# Work task:
Write down, unchanged, the entries from the first line through the line holding "the relaxation end?**". Include no other line.

# Data:
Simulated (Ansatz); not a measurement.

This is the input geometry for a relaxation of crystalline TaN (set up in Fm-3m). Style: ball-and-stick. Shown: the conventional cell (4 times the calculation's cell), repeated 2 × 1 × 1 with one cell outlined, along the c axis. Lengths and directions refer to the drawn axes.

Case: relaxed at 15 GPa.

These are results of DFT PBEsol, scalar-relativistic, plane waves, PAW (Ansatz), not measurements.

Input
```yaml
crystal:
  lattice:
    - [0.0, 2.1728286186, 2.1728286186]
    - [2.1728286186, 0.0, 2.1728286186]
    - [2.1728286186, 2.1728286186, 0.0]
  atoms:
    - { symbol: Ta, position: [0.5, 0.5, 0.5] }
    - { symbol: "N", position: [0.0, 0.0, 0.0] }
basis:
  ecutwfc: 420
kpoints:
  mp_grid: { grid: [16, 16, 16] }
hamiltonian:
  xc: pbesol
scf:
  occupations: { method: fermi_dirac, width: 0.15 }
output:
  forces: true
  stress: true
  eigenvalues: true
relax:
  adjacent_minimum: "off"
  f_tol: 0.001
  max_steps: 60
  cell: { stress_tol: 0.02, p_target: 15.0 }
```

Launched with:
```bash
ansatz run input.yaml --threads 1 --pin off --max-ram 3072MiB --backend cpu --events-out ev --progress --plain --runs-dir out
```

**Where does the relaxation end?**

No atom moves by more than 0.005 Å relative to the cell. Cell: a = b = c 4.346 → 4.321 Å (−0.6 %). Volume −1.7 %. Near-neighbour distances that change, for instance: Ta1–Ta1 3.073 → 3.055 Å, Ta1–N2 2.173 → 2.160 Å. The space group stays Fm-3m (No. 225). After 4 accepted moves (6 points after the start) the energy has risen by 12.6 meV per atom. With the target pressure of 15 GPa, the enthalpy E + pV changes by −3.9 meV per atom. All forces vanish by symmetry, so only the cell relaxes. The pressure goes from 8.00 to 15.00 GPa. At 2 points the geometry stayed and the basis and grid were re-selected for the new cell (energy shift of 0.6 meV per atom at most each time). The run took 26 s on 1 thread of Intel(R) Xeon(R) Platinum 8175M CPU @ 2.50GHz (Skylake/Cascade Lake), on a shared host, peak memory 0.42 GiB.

# Answer area:
Simulated (Ansatz); not a measurement.

This is the input geometry for a relaxation of crystalline TaN (set up in Fm-3m). Style: ball-and-stick. Shown: the conventional cell (4 times the calculation's cell), repeated 2 × 1 × 1 with one cell outlined, along the c axis. Lengths and directions refer to the drawn axes.

Case: relaxed at 15 GPa.

These are results of DFT PBEsol, scalar-relativistic, plane waves, PAW (Ansatz), not measurements.

Input
```yaml
crystal:
  lattice:
    - [0.0, 2.1728286186, 2.1728286186]
    - [2.1728286186, 0.0, 2.1728286186]
    - [2.1728286186, 2.1728286186, 0.0]
  atoms:
    - { symbol: Ta, position: [0.5, 0.5, 0.5] }
    - { symbol: "N", position: [0.0, 0.0, 0.0] }
basis:
  ecutwfc: 420
kpoints:
  mp_grid: { grid: [16, 16, 16] }
hamiltonian:
  xc: pbesol
scf:
  occupations: { method: fermi_dirac, width: 0.15 }
output:
  forces: true
  stress: true
  eigenvalues: true
relax:
  adjacent_minimum: "off"
  f_tol: 0.001
  max_steps: 60
  cell: { stress_tol: 0.02, p_target: 15.0 }
```

Launched with:
```bash
ansatz run input.yaml --threads 1 --pin off --max-ram 3072MiB --backend cpu --events-out ev --progress --plain --runs-dir out
```

**Where does the relaxation end?**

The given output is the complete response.